■ **Provided records**:
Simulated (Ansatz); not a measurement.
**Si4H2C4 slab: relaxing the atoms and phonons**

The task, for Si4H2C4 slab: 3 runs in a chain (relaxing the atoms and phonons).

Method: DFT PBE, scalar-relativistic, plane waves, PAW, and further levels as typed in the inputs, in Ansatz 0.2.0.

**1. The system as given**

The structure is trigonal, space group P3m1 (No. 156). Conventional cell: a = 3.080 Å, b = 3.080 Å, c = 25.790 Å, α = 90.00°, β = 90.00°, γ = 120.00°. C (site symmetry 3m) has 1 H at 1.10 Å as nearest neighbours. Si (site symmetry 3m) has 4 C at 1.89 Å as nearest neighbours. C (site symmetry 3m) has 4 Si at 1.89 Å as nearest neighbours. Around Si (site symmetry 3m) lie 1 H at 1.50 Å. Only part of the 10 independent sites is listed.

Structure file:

■ **Requirement**: Please reproduce the entire listing. Keep it identical.

■ **Task answer**:
Simulated (Ansatz); not a measurement.
**Si4H2C4 slab: relaxing the atoms and phonons**

The task, for Si4H2C4 slab: 3 runs in a chain (relaxing the atoms and phonons).

Method: DFT PBE, scalar-relativistic, plane waves, PAW, and further levels as typed in the inputs, in Ansatz 0.2.0.

**1. The system as given**

The structure is trigonal, space group P3m1 (No. 156). Conventional cell: a = 3.080 Å, b = 3.080 Å, c = 25.790 Å, α = 90.00°, β = 90.00°, γ = 120.00°. C (site symmetry 3m) has 1 H at 1.10 Å as nearest neighbours. Si (site symmetry 3m) has 4 C at 1.89 Å as nearest neighbours. C (site symmetry 3m) has 4 Si at 1.89 Å as nearest neighbours. Around Si (site symmetry 3m) lie 1 H at 1.50 Å. Only part of the 10 independent sites is listed.

Structure file:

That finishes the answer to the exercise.